• ASSIGNED TASK: Please set down the records exactly, keeping every line.

• EXTRACTED DATA:
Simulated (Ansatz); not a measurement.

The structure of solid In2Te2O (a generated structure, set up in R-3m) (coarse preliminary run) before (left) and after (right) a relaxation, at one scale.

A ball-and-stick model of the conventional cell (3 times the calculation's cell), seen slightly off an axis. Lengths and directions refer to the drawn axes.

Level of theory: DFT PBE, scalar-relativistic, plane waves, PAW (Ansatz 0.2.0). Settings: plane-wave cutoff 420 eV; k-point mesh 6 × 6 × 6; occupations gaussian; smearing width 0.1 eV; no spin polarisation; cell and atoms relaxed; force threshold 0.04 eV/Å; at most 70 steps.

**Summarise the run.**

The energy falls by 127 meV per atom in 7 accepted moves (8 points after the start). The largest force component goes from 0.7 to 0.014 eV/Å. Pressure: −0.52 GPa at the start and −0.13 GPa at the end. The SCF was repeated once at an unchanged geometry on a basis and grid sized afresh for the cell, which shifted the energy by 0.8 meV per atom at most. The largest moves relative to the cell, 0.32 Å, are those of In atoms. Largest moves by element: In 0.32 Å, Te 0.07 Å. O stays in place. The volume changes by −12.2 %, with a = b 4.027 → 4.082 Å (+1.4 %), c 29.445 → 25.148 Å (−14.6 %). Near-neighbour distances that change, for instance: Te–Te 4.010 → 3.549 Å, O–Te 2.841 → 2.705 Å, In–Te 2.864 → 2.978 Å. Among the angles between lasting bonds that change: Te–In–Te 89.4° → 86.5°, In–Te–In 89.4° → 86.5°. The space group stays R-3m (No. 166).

• YOUR SOLUTION:
Simulated (Ansatz); not a measurement.

The structure of solid In2Te2O (a generated structure, set up in R-3m) (coarse preliminary run) before (left) and after (right) a relaxation, at one scale.

A ball-and-stick model of the conventional cell (3 times the calculation's cell), seen slightly off an axis. Lengths and directions refer to the drawn axes.

Level of theory: DFT PBE, scalar-relativistic, plane waves, PAW (Ansatz 0.2.0). Settings: plane-wave cutoff 420 eV; k-point mesh 6 × 6 × 6; occupations gaussian; smearing width 0.1 eV; no spin polarisation; cell and atoms relaxed; force threshold 0.04 eV/Å; at most 70 steps.

**Summarise the run.**

The energy falls by 127 meV per atom in 7 accepted moves (8 points after the start). The largest force component goes from 0.7 to 0.014 eV/Å. Pressure: −0.52 GPa at the start and −0.13 GPa at the end. The SCF was repeated once at an unchanged geometry on a basis and grid sized afresh for the cell, which shifted the energy by 0.8 meV per atom at most. The largest moves relative to the cell, 0.32 Å, are those of In atoms. Largest moves by element: In 0.32 Å, Te 0.07 Å. O stays in place. The volume changes by −12.2 %, with a = b 4.027 → 4.082 Å (+1.4 %), c 29.445 → 25.148 Å (−14.6 %). Near-neighbour distances that change, for instance: Te–Te 4.010 → 3.549 Å, O–Te 2.841 → 2.705 Å, In–Te 2.864 → 2.978 Å. Among the angles between lasting bonds that change: Te–In–Te 89.4° → 86.5°, In–Te–In 89.4° → 86.5°. The space group stays R-3m (No. 166).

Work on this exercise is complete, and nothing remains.